Restate all the data word for word, leaving nothing out.

:::

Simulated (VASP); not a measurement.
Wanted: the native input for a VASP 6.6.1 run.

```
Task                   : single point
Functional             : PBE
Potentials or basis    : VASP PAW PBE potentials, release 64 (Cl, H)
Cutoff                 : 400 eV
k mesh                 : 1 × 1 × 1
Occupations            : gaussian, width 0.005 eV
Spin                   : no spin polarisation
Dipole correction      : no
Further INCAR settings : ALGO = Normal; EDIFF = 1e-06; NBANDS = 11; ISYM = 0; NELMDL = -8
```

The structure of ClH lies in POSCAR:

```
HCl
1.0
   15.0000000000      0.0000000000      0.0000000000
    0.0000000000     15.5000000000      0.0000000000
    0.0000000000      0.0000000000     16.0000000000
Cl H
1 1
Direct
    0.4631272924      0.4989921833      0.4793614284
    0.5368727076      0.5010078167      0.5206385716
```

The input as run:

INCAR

:::

Response box —
Simulated (VASP); not a measurement.
Wanted: the native input for a VASP 6.6.1 run.

```
Task                   : single point
Functional             : PBE
Potentials or basis    : VASP PAW PBE potentials, release 64 (Cl, H)
Cutoff                 : 400 eV
k mesh                 : 1 × 1 × 1
Occupations            : gaussian, width 0.005 eV
Spin                   : no spin polarisation
Dipole correction      : no
Further INCAR settings : ALGO = Normal; EDIFF = 1e-06; NBANDS = 11; ISYM = 0; NELMDL = -8
```

The structure of ClH lies in POSCAR:

```
HCl
1.0
   15.0000000000      0.0000000000      0.0000000000
    0.0000000000     15.5000000000      0.0000000000
    0.0000000000      0.0000000000     16.0000000000
Cl H
1 1
Direct
    0.4631272924      0.4989921833      0.4793614284
    0.5368727076      0.5010078167      0.5206385716
```

The input as run:

INCAR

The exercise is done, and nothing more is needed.